◆ Supplied records
++++++++
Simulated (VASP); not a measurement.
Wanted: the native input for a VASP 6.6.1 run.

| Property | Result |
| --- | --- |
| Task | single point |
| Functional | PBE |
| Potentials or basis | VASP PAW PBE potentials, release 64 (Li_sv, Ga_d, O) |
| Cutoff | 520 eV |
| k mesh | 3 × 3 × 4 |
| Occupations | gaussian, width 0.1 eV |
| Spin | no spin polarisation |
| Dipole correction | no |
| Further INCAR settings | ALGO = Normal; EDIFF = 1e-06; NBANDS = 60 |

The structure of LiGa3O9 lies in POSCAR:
++++++++

Repeat every line of the data, exactly and in full.

◆ Expected answer
Simulated (VASP); not a measurement.
Wanted: the native input for a VASP 6.6.1 run.

| Property | Result |
| --- | --- |
| Task | single point |
| Functional | PBE |
| Potentials or basis | VASP PAW PBE potentials, release 64 (Li_sv, Ga_d, O) |
| Cutoff | 520 eV |
| k mesh | 3 × 3 × 4 |
| Occupations | gaussian, width 0.1 eV |
| Spin | no spin polarisation |
| Dipole correction | no |
| Further INCAR settings | ALGO = Normal; EDIFF = 1e-06; NBANDS = 60 |

The structure of LiGa3O9 lies in POSCAR:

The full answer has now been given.